Brief - Here are some entries; quote each one exactly.

Data excerpts -
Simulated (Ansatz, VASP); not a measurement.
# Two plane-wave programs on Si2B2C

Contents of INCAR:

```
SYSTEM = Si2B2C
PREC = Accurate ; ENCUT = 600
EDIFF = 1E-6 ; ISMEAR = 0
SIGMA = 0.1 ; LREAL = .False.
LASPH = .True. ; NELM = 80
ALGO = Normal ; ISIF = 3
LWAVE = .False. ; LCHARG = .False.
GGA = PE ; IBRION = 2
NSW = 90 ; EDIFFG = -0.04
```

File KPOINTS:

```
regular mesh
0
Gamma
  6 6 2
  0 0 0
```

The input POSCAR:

Exercise result -
Simulated (Ansatz, VASP); not a measurement.
# Two plane-wave programs on Si2B2C

Contents of INCAR:

```
SYSTEM = Si2B2C
PREC = Accurate ; ENCUT = 600
EDIFF = 1E-6 ; ISMEAR = 0
SIGMA = 0.1 ; LREAL = .False.
LASPH = .True. ; NELM = 80
ALGO = Normal ; ISIF = 3
LWAVE = .False. ; LCHARG = .False.
GGA = PE ; IBRION = 2
NSW = 90 ; EDIFFG = -0.04
```

File KPOINTS:

```
regular mesh
0
Gamma
  6 6 2
  0 0 0
```

The input POSCAR:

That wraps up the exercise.